**RECORD EXCERPTS**
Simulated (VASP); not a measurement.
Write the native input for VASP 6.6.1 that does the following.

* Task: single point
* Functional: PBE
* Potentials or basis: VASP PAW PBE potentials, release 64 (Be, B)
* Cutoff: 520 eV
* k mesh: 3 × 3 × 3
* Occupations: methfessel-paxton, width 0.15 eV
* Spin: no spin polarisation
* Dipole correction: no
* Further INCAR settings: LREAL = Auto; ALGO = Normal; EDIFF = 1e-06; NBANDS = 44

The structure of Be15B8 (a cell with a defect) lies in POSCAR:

**WORK TASK**
From the preceding material, extract every line exactly.

**YOUR RESPONSE**
Simulated (VASP); not a measurement.
Write the native input for VASP 6.6.1 that does the following.

* Task: single point
* Functional: PBE
* Potentials or basis: VASP PAW PBE potentials, release 64 (Be, B)
* Cutoff: 520 eV
* k mesh: 3 × 3 × 3
* Occupations: methfessel-paxton, width 0.15 eV
* Spin: no spin polarisation
* Dipole correction: no
* Further INCAR settings: LREAL = Auto; ALGO = Normal; EDIFF = 1e-06; NBANDS = 44

The structure of Be15B8 (a cell with a defect) lies in POSCAR:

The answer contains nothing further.